WORK TASK =>
Copy the records below exactly as they appear.

DATA RECORDS =>
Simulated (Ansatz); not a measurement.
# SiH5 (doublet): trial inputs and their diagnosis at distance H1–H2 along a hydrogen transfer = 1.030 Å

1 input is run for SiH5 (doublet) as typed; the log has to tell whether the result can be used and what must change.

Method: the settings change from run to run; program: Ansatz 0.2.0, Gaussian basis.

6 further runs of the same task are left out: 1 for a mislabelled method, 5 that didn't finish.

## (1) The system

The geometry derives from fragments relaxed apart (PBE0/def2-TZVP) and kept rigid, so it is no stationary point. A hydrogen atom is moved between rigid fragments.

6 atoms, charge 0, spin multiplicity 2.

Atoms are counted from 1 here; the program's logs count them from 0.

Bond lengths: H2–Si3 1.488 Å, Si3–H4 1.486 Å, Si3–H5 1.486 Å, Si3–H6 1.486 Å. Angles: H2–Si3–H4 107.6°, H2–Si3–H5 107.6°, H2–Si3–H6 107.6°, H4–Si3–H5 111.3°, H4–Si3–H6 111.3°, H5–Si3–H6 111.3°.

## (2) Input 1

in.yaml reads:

RESULT =>
Simulated (Ansatz); not a measurement.
# SiH5 (doublet): trial inputs and their diagnosis at distance H1–H2 along a hydrogen transfer = 1.030 Å

1 input is run for SiH5 (doublet) as typed; the log has to tell whether the result can be used and what must change.

Method: the settings change from run to run; program: Ansatz 0.2.0, Gaussian basis.

6 further runs of the same task are left out: 1 for a mislabelled method, 5 that didn't finish.

## (1) The system

The geometry derives from fragments relaxed apart (PBE0/def2-TZVP) and kept rigid, so it is no stationary point. A hydrogen atom is moved between rigid fragments.

6 atoms, charge 0, spin multiplicity 2.

Atoms are counted from 1 here; the program's logs count them from 0.

Bond lengths: H2–Si3 1.488 Å, Si3–H4 1.486 Å, Si3–H5 1.486 Å, Si3–H6 1.486 Å. Angles: H2–Si3–H4 107.6°, H2–Si3–H5 107.6°, H2–Si3–H6 107.6°, H4–Si3–H5 111.3°, H4–Si3–H6 111.3°, H5–Si3–H6 111.3°.

## (2) Input 1

in.yaml reads:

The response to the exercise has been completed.